Provided records:
************

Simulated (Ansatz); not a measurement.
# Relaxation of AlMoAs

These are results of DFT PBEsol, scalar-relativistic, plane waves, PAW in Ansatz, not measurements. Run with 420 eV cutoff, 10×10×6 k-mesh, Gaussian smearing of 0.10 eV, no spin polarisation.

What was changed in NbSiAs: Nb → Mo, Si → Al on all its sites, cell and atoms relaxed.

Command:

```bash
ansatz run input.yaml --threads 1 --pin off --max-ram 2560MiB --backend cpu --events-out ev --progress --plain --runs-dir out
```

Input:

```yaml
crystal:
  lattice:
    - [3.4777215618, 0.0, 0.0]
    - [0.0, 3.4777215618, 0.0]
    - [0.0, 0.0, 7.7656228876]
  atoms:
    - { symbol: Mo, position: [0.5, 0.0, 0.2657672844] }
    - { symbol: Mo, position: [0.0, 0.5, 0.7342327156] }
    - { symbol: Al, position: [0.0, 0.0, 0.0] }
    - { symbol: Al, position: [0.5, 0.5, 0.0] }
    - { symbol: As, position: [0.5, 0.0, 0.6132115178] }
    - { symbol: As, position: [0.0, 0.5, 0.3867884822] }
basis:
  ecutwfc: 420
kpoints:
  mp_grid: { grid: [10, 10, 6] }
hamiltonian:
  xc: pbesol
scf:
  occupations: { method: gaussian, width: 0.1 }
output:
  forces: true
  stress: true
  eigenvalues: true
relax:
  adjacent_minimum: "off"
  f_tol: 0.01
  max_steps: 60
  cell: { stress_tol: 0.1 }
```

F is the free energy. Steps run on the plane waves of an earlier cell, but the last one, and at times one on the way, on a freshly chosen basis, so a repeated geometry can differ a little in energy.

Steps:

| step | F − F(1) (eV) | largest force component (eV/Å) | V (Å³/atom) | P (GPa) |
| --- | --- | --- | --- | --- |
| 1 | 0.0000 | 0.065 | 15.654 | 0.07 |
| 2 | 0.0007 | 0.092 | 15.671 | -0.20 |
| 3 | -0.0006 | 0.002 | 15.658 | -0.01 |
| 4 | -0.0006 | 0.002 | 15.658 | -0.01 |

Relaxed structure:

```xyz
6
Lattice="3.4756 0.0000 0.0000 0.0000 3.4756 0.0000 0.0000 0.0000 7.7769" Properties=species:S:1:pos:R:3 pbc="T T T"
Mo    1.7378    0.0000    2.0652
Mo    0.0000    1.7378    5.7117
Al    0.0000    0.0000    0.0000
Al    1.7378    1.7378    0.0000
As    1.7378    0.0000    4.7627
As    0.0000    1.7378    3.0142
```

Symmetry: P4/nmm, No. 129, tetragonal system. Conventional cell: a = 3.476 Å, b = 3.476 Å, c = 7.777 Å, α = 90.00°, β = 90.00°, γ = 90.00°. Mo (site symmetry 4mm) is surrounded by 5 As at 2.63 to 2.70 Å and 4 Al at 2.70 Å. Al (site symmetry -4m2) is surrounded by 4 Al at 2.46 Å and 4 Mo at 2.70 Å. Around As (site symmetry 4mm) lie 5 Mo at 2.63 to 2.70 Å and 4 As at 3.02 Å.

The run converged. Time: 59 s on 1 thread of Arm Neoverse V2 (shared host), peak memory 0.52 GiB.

************

Required action: Your output must be the lines of the material above, from the first through the line that contains "(Å³/atom) | P (GPa) |", copied exactly. Include both endpoints and nothing else.

Expected answer:
Simulated (Ansatz); not a measurement.
# Relaxation of AlMoAs

These are results of DFT PBEsol, scalar-relativistic, plane waves, PAW in Ansatz, not measurements. Run with 420 eV cutoff, 10×10×6 k-mesh, Gaussian smearing of 0.10 eV, no spin polarisation.

What was changed in NbSiAs: Nb → Mo, Si → Al on all its sites, cell and atoms relaxed.

Command:

```bash
ansatz run input.yaml --threads 1 --pin off --max-ram 2560MiB --backend cpu --events-out ev --progress --plain --runs-dir out
```

Input:

```yaml
crystal:
  lattice:
    - [3.4777215618, 0.0, 0.0]
    - [0.0, 3.4777215618, 0.0]
    - [0.0, 0.0, 7.7656228876]
  atoms:
    - { symbol: Mo, position: [0.5, 0.0, 0.2657672844] }
    - { symbol: Mo, position: [0.0, 0.5, 0.7342327156] }
    - { symbol: Al, position: [0.0, 0.0, 0.0] }
    - { symbol: Al, position: [0.5, 0.5, 0.0] }
    - { symbol: As, position: [0.5, 0.0, 0.6132115178] }
    - { symbol: As, position: [0.0, 0.5, 0.3867884822] }
basis:
  ecutwfc: 420
kpoints:
  mp_grid: { grid: [10, 10, 6] }
hamiltonian:
  xc: pbesol
scf:
  occupations: { method: gaussian, width: 0.1 }
output:
  forces: true
  stress: true
  eigenvalues: true
relax:
  adjacent_minimum: "off"
  f_tol: 0.01
  max_steps: 60
  cell: { stress_tol: 0.1 }
```

F is the free energy. Steps run on the plane waves of an earlier cell, but the last one, and at times one on the way, on a freshly chosen basis, so a repeated geometry can differ a little in energy.

Steps:

| step | F − F(1) (eV) | largest force component (eV/Å) | V (Å³/atom) | P (GPa) |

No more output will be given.